Supplied material:
• • • • •
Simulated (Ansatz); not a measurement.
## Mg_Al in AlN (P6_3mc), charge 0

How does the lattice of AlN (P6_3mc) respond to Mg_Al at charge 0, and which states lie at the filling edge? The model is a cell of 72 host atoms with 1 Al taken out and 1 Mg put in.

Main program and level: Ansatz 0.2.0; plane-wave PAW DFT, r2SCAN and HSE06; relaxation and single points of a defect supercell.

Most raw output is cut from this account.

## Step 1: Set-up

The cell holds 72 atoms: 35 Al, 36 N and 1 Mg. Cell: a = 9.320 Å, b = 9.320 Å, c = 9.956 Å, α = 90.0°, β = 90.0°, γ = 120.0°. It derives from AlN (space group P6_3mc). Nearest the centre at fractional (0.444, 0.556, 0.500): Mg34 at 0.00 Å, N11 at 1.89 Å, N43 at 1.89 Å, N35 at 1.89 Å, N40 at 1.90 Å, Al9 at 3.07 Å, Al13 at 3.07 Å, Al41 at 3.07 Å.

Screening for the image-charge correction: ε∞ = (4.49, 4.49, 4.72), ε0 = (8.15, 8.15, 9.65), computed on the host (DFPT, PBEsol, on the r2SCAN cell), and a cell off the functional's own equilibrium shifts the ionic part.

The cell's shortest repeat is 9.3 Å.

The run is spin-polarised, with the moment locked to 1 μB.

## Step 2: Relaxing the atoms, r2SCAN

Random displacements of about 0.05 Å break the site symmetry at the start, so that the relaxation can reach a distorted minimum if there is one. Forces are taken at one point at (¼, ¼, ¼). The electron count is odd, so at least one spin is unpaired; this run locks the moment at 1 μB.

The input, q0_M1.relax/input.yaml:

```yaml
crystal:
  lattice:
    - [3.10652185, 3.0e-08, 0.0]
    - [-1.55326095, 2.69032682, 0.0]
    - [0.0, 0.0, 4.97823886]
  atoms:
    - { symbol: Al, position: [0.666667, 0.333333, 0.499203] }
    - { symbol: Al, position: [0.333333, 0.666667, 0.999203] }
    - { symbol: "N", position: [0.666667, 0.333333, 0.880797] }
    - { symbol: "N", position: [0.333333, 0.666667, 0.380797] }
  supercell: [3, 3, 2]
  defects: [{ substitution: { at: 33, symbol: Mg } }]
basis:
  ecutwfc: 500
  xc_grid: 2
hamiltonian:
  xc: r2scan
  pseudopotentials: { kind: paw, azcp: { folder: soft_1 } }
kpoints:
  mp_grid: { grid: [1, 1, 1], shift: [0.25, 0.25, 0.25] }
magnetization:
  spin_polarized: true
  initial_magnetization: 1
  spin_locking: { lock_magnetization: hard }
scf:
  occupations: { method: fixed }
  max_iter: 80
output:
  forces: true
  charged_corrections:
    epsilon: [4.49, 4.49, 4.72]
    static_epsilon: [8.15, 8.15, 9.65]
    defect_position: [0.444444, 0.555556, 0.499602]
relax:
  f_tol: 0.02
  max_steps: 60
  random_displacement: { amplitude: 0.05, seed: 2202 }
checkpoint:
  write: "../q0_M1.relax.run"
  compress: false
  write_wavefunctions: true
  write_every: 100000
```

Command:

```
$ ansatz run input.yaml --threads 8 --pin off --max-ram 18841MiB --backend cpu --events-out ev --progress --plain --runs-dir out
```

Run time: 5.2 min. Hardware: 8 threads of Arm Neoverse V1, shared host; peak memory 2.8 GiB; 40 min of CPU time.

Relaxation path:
• • • • •

Exactly as written, please reproduce the lines from the first line of the data to the line containing "## Step 1: Set-up", inclusive, and nothing else.

Exercise result:
Simulated (Ansatz); not a measurement.
## Mg_Al in AlN (P6_3mc), charge 0

How does the lattice of AlN (P6_3mc) respond to Mg_Al at charge 0, and which states lie at the filling edge? The model is a cell of 72 host atoms with 1 Al taken out and 1 Mg put in.

Main program and level: Ansatz 0.2.0; plane-wave PAW DFT, r2SCAN and HSE06; relaxation and single points of a defect supercell.

Most raw output is cut from this account.

## Step 1: Set-up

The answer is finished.